═══

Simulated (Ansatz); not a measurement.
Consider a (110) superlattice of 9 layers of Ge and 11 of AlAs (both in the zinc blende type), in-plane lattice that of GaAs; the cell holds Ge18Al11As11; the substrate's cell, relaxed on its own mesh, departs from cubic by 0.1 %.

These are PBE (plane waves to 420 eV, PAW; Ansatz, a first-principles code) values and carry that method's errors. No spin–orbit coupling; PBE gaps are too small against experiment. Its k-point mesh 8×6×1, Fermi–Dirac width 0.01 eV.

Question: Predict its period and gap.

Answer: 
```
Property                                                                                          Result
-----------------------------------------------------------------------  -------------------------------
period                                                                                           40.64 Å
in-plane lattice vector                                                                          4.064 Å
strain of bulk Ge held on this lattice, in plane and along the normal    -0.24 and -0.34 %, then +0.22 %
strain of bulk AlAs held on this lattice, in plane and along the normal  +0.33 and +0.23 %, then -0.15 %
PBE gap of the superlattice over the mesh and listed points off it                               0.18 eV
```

═══

Action item: In full and without alteration, copy the entries.

Task solution:
Simulated (Ansatz); not a measurement.
Consider a (110) superlattice of 9 layers of Ge and 11 of AlAs (both in the zinc blende type), in-plane lattice that of GaAs; the cell holds Ge18Al11As11; the substrate's cell, relaxed on its own mesh, departs from cubic by 0.1 %.

These are PBE (plane waves to 420 eV, PAW; Ansatz, a first-principles code) values and carry that method's errors. No spin–orbit coupling; PBE gaps are too small against experiment. Its k-point mesh 8×6×1, Fermi–Dirac width 0.01 eV.

Question: Predict its period and gap.

Answer: 
```
Property                                                                                          Result
-----------------------------------------------------------------------  -------------------------------
period                                                                                           40.64 Å
in-plane lattice vector                                                                          4.064 Å
strain of bulk Ge held on this lattice, in plane and along the normal    -0.24 and -0.34 %, then +0.22 %
strain of bulk AlAs held on this lattice, in plane and along the normal  +0.33 and +0.23 %, then -0.15 %
PBE gap of the superlattice over the mesh and listed points off it                               0.18 eV
```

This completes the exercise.